Required action => After the line containing "Q: What does", write nothing more; before it, reproduce every line of the material below exactly, starting with the first.

Start of Block

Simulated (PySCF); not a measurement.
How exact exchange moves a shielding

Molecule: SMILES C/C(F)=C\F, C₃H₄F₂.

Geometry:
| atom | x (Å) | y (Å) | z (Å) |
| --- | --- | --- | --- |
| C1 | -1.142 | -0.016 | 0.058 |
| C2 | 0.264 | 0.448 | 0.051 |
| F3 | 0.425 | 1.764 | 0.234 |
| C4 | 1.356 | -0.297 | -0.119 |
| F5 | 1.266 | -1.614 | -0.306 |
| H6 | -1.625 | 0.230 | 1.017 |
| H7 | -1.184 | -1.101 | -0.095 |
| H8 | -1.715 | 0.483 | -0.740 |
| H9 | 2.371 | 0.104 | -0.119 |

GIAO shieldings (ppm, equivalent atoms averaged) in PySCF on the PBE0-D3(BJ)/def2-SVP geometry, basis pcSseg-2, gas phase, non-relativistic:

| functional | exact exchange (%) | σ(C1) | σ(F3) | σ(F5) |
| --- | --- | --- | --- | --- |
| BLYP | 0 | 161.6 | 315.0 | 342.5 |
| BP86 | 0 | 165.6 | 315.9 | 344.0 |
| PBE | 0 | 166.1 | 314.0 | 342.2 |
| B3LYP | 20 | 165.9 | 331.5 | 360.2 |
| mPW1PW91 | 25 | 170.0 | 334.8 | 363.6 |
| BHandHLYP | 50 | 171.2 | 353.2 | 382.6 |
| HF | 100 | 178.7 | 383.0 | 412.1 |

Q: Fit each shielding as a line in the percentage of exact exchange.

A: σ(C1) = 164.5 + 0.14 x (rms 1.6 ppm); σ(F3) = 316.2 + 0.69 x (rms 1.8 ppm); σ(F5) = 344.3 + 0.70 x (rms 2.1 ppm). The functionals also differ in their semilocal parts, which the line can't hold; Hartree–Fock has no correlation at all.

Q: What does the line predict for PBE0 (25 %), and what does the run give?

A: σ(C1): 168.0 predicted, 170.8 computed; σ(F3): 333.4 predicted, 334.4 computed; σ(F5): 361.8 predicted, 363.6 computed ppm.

End of Block

Task result =>
Simulated (PySCF); not a measurement.
How exact exchange moves a shielding

Molecule: SMILES C/C(F)=C\F, C₃H₄F₂.

Geometry:
| atom | x (Å) | y (Å) | z (Å) |
| --- | --- | --- | --- |
| C1 | -1.142 | -0.016 | 0.058 |
| C2 | 0.264 | 0.448 | 0.051 |
| F3 | 0.425 | 1.764 | 0.234 |
| C4 | 1.356 | -0.297 | -0.119 |
| F5 | 1.266 | -1.614 | -0.306 |
| H6 | -1.625 | 0.230 | 1.017 |
| H7 | -1.184 | -1.101 | -0.095 |
| H8 | -1.715 | 0.483 | -0.740 |
| H9 | 2.371 | 0.104 | -0.119 |

GIAO shieldings (ppm, equivalent atoms averaged) in PySCF on the PBE0-D3(BJ)/def2-SVP geometry, basis pcSseg-2, gas phase, non-relativistic:

| functional | exact exchange (%) | σ(C1) | σ(F3) | σ(F5) |
| --- | --- | --- | --- | --- |
| BLYP | 0 | 161.6 | 315.0 | 342.5 |
| BP86 | 0 | 165.6 | 315.9 | 344.0 |
| PBE | 0 | 166.1 | 314.0 | 342.2 |
| B3LYP | 20 | 165.9 | 331.5 | 360.2 |
| mPW1PW91 | 25 | 170.0 | 334.8 | 363.6 |
| BHandHLYP | 50 | 171.2 | 353.2 | 382.6 |
| HF | 100 | 178.7 | 383.0 | 412.1 |

Q: Fit each shielding as a line in the percentage of exact exchange.

A: σ(C1) = 164.5 + 0.14 x (rms 1.6 ppm); σ(F3) = 316.2 + 0.69 x (rms 1.8 ppm); σ(F5) = 344.3 + 0.70 x (rms 2.1 ppm). The functionals also differ in their semilocal parts, which the line can't hold; Hartree–Fock has no correlation at all.

Q: What does the line predict for PBE0 (25 %), and what does the run give?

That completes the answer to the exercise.